* RECORD EXTRACTS:
• • • • • • •

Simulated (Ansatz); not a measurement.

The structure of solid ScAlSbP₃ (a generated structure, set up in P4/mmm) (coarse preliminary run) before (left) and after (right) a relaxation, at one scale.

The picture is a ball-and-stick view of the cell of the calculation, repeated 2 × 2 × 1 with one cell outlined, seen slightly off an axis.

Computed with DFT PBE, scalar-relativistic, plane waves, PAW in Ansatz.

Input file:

• • • • • • •

* ASSIGNED TASK:
Reproduce the material precisely, including every line.

* WRITTEN RESPONSE:
Simulated (Ansatz); not a measurement.

The structure of solid ScAlSbP₃ (a generated structure, set up in P4/mmm) (coarse preliminary run) before (left) and after (right) a relaxation, at one scale.

The picture is a ball-and-stick view of the cell of the calculation, repeated 2 × 2 × 1 with one cell outlined, seen slightly off an axis.

Computed with DFT PBE, scalar-relativistic, plane waves, PAW in Ansatz.

Input file:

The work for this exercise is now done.